## Work task
Below are the records; output them exactly from the first line through the line with "- lattice parameter", stopping there.

*** Dataset extract ***

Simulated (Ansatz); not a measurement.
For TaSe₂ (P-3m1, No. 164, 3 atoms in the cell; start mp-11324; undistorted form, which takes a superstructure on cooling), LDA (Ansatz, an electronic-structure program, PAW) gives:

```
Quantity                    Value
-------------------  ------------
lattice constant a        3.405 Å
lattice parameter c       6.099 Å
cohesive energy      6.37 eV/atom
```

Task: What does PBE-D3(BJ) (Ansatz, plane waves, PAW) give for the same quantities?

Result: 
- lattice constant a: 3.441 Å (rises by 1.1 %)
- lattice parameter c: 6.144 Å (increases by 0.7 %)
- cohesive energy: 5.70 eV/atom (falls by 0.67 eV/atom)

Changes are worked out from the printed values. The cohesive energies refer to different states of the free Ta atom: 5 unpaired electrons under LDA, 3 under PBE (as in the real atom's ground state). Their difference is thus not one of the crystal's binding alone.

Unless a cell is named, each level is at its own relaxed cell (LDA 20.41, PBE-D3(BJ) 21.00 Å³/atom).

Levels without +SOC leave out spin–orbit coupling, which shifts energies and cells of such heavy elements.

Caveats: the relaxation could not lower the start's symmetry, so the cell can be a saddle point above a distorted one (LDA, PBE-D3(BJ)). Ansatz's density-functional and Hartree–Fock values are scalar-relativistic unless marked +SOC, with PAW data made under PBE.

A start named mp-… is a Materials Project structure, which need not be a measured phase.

*** End of Dataset extract ***

## Solution
Simulated (Ansatz); not a measurement.
For TaSe₂ (P-3m1, No. 164, 3 atoms in the cell; start mp-11324; undistorted form, which takes a superstructure on cooling), LDA (Ansatz, an electronic-structure program, PAW) gives:

```
Quantity                    Value
-------------------  ------------
lattice constant a        3.405 Å
lattice parameter c       6.099 Å
cohesive energy      6.37 eV/atom
```

Task: What does PBE-D3(BJ) (Ansatz, plane waves, PAW) give for the same quantities?

Result: 
- lattice constant a: 3.441 Å (rises by 1.1 %)
- lattice parameter c: 6.144 Å (increases by 0.7 %)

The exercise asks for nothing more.